### WORK ITEM
Nothing in the listing may change. Repeat all of it.

### SUPPLIED INFORMATION
==*==
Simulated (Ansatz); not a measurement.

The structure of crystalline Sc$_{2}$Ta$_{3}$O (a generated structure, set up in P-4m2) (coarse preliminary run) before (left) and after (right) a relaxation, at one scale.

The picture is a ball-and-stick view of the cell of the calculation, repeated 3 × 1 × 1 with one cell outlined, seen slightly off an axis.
==*==

### TASK ANSWER
Simulated (Ansatz); not a measurement.

The structure of crystalline Sc$_{2}$Ta$_{3}$O (a generated structure, set up in P-4m2) (coarse preliminary run) before (left) and after (right) a relaxation, at one scale.

The picture is a ball-and-stick view of the cell of the calculation, repeated 3 × 1 × 1 with one cell outlined, seen slightly off an axis.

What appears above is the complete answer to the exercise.